— Stored data —
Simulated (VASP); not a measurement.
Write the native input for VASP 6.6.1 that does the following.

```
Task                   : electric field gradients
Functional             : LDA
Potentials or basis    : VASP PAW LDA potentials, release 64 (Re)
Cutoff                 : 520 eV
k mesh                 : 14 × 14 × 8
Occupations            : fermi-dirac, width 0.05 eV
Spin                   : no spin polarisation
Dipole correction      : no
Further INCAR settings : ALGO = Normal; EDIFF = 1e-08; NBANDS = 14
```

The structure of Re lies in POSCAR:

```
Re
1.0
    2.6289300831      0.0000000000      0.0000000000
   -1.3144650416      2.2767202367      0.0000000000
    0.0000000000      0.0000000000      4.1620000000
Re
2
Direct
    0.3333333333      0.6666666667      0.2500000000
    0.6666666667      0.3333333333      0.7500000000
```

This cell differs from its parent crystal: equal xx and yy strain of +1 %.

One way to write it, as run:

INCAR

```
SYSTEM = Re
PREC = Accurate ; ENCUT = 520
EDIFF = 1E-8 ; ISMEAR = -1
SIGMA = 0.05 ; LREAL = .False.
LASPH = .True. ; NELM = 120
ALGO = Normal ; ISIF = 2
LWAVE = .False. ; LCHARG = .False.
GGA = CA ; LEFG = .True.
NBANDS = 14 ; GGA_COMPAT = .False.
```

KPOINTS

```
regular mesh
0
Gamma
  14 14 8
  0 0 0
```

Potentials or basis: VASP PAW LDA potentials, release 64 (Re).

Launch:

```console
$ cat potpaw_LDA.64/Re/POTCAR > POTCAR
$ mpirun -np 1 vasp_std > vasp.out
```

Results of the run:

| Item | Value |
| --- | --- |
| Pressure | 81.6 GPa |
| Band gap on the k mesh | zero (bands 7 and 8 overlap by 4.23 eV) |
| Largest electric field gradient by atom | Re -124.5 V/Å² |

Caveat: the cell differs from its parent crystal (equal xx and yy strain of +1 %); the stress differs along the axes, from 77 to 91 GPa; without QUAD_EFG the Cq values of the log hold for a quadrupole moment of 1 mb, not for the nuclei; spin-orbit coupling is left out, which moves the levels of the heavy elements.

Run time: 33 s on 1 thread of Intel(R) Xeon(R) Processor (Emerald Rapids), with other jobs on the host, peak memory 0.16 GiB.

— Task item —
Retype, exactly and with nothing added, the lines of the material above from the first through the one that contains "-124.5 V/Å² |".

— Answer space —
Simulated (VASP); not a measurement.
Write the native input for VASP 6.6.1 that does the following.

```
Task                   : electric field gradients
Functional             : LDA
Potentials or basis    : VASP PAW LDA potentials, release 64 (Re)
Cutoff                 : 520 eV
k mesh                 : 14 × 14 × 8
Occupations            : fermi-dirac, width 0.05 eV
Spin                   : no spin polarisation
Dipole correction      : no
Further INCAR settings : ALGO = Normal; EDIFF = 1e-08; NBANDS = 14
```

The structure of Re lies in POSCAR:

```
Re
1.0
    2.6289300831      0.0000000000      0.0000000000
   -1.3144650416      2.2767202367      0.0000000000
    0.0000000000      0.0000000000      4.1620000000
Re
2
Direct
    0.3333333333      0.6666666667      0.2500000000
    0.6666666667      0.3333333333      0.7500000000
```

This cell differs from its parent crystal: equal xx and yy strain of +1 %.

One way to write it, as run:

INCAR

```
SYSTEM = Re
PREC = Accurate ; ENCUT = 520
EDIFF = 1E-8 ; ISMEAR = -1
SIGMA = 0.05 ; LREAL = .False.
LASPH = .True. ; NELM = 120
ALGO = Normal ; ISIF = 2
LWAVE = .False. ; LCHARG = .False.
GGA = CA ; LEFG = .True.
NBANDS = 14 ; GGA_COMPAT = .False.
```

KPOINTS

```
regular mesh
0
Gamma
  14 14 8
  0 0 0
```

Potentials or basis: VASP PAW LDA potentials, release 64 (Re).

Launch:

```console
$ cat potpaw_LDA.64/Re/POTCAR > POTCAR
$ mpirun -np 1 vasp_std > vasp.out
```

Results of the run:

| Item | Value |
| --- | --- |
| Pressure | 81.6 GPa |
| Band gap on the k mesh | zero (bands 7 and 8 overlap by 4.23 eV) |
| Largest electric field gradient by atom | Re -124.5 V/Å² |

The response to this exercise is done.